:: WORK REQUEST ::
Output, word for word, every line from the start of the listing down to and including the line that contains "Q: How does each altered input end?"; include nothing else.

□ □ □
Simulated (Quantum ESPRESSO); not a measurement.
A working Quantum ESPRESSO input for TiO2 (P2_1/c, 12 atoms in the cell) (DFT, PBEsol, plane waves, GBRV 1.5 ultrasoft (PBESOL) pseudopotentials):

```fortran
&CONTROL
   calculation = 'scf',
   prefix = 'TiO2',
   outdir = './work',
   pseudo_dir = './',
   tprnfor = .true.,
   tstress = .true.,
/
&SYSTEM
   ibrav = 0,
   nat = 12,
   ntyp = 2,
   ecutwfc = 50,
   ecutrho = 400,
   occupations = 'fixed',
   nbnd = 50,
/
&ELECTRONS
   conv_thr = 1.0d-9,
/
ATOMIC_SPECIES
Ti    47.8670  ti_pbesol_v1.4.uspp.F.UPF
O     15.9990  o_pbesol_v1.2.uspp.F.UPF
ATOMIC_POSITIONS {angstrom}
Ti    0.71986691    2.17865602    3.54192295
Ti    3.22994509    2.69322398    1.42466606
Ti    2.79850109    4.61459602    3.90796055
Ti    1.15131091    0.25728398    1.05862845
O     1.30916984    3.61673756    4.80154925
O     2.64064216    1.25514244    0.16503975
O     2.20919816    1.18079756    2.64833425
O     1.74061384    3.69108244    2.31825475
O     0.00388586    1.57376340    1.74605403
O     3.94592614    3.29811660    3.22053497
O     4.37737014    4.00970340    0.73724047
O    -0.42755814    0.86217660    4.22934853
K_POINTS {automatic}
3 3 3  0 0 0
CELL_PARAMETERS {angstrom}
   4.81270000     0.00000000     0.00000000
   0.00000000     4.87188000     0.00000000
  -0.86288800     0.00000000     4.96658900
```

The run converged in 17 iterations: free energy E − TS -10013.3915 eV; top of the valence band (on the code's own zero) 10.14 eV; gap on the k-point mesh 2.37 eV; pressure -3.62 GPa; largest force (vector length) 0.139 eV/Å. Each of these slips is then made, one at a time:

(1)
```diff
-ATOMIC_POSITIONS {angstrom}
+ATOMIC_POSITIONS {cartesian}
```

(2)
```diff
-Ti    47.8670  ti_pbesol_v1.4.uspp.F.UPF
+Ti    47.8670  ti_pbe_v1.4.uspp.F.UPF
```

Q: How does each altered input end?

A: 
□ □ □

:: PROBLEM SOLUTION ::
Simulated (Quantum ESPRESSO); not a measurement.
A working Quantum ESPRESSO input for TiO2 (P2_1/c, 12 atoms in the cell) (DFT, PBEsol, plane waves, GBRV 1.5 ultrasoft (PBESOL) pseudopotentials):

```fortran
&CONTROL
   calculation = 'scf',
   prefix = 'TiO2',
   outdir = './work',
   pseudo_dir = './',
   tprnfor = .true.,
   tstress = .true.,
/
&SYSTEM
   ibrav = 0,
   nat = 12,
   ntyp = 2,
   ecutwfc = 50,
   ecutrho = 400,
   occupations = 'fixed',
   nbnd = 50,
/
&ELECTRONS
   conv_thr = 1.0d-9,
/
ATOMIC_SPECIES
Ti    47.8670  ti_pbesol_v1.4.uspp.F.UPF
O     15.9990  o_pbesol_v1.2.uspp.F.UPF
ATOMIC_POSITIONS {angstrom}
Ti    0.71986691    2.17865602    3.54192295
Ti    3.22994509    2.69322398    1.42466606
Ti    2.79850109    4.61459602    3.90796055
Ti    1.15131091    0.25728398    1.05862845
O     1.30916984    3.61673756    4.80154925
O     2.64064216    1.25514244    0.16503975
O     2.20919816    1.18079756    2.64833425
O     1.74061384    3.69108244    2.31825475
O     0.00388586    1.57376340    1.74605403
O     3.94592614    3.29811660    3.22053497
O     4.37737014    4.00970340    0.73724047
O    -0.42755814    0.86217660    4.22934853
K_POINTS {automatic}
3 3 3  0 0 0
CELL_PARAMETERS {angstrom}
   4.81270000     0.00000000     0.00000000
   0.00000000     4.87188000     0.00000000
  -0.86288800     0.00000000     4.96658900
```

The run converged in 17 iterations: free energy E − TS -10013.3915 eV; top of the valence band (on the code's own zero) 10.14 eV; gap on the k-point mesh 2.37 eV; pressure -3.62 GPa; largest force (vector length) 0.139 eV/Å. Each of these slips is then made, one at a time:

(1)
```diff
-ATOMIC_POSITIONS {angstrom}
+ATOMIC_POSITIONS {cartesian}
```

(2)
```diff
-Ti    47.8670  ti_pbesol_v1.4.uspp.F.UPF
+Ti    47.8670  ti_pbe_v1.4.uspp.F.UPF
```

Q: How does each altered input end?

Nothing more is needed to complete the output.